> [Provided information]
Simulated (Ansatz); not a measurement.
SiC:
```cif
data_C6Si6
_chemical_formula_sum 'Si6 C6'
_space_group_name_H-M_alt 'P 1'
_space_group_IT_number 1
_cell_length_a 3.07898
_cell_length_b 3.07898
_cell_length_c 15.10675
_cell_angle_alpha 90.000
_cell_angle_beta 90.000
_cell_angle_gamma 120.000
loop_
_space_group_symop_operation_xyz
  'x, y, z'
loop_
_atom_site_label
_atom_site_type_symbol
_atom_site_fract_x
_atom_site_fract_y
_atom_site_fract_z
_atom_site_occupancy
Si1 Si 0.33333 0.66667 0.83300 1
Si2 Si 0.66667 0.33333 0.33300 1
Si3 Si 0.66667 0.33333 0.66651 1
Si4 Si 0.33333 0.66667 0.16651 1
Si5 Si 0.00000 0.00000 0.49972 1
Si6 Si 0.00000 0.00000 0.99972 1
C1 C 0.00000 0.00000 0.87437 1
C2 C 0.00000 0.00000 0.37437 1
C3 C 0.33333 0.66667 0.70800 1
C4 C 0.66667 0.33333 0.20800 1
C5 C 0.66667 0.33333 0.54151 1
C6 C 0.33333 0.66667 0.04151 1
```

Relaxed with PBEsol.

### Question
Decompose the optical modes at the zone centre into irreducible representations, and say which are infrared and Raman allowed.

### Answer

> [Requirement] Every word of every entry must be returned as it appears.

> [Written solution]
Simulated (Ansatz); not a measurement.
SiC:
```cif
data_C6Si6
_chemical_formula_sum 'Si6 C6'
_space_group_name_H-M_alt 'P 1'
_space_group_IT_number 1
_cell_length_a 3.07898
_cell_length_b 3.07898
_cell_length_c 15.10675
_cell_angle_alpha 90.000
_cell_angle_beta 90.000
_cell_angle_gamma 120.000
loop_
_space_group_symop_operation_xyz
  'x, y, z'
loop_
_atom_site_label
_atom_site_type_symbol
_atom_site_fract_x
_atom_site_fract_y
_atom_site_fract_z
_atom_site_occupancy
Si1 Si 0.33333 0.66667 0.83300 1
Si2 Si 0.66667 0.33333 0.33300 1
Si3 Si 0.66667 0.33333 0.66651 1
Si4 Si 0.33333 0.66667 0.16651 1
Si5 Si 0.00000 0.00000 0.49972 1
Si6 Si 0.00000 0.00000 0.99972 1
C1 C 0.00000 0.00000 0.87437 1
C2 C 0.00000 0.00000 0.37437 1
C3 C 0.33333 0.66667 0.70800 1
C4 C 0.66667 0.33333 0.20800 1
C5 C 0.66667 0.33333 0.54151 1
C6 C 0.33333 0.66667 0.04151 1
```

Relaxed with PBEsol.

### Question
Decompose the optical modes at the zone centre into irreducible representations, and say which are infrared and Raman allowed.

### Answer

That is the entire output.